Supplied entries ▸
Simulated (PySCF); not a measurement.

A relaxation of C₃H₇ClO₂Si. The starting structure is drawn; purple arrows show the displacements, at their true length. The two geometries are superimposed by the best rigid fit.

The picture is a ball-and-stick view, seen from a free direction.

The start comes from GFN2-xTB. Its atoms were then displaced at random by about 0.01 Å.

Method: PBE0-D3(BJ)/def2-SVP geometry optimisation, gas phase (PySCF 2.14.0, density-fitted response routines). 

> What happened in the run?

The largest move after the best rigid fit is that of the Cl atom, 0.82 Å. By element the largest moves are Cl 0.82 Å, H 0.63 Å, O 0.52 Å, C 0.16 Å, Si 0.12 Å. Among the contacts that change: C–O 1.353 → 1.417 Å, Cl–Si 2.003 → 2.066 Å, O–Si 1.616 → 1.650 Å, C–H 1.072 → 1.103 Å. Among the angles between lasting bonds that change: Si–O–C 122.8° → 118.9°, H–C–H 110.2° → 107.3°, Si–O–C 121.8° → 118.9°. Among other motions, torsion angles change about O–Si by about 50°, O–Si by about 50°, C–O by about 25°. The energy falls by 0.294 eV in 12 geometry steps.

Brief ▸ Retype the records above exactly, so that no line differs from its source.

Task solution ▸
Simulated (PySCF); not a measurement.

A relaxation of C₃H₇ClO₂Si. The starting structure is drawn; purple arrows show the displacements, at their true length. The two geometries are superimposed by the best rigid fit.

The picture is a ball-and-stick view, seen from a free direction.

The start comes from GFN2-xTB. Its atoms were then displaced at random by about 0.01 Å.

Method: PBE0-D3(BJ)/def2-SVP geometry optimisation, gas phase (PySCF 2.14.0, density-fitted response routines). 

> What happened in the run?

The largest move after the best rigid fit is that of the Cl atom, 0.82 Å. By element the largest moves are Cl 0.82 Å, H 0.63 Å, O 0.52 Å, C 0.16 Å, Si 0.12 Å. Among the contacts that change: C–O 1.353 → 1.417 Å, Cl–Si 2.003 → 2.066 Å, O–Si 1.616 → 1.650 Å, C–H 1.072 → 1.103 Å. Among the angles between lasting bonds that change: Si–O–C 122.8° → 118.9°, H–C–H 110.2° → 107.3°, Si–O–C 121.8° → 118.9°. Among other motions, torsion angles change about O–Si by about 50°, O–Si by about 50°, C–O by about 25°. The energy falls by 0.294 eV in 12 geometry steps.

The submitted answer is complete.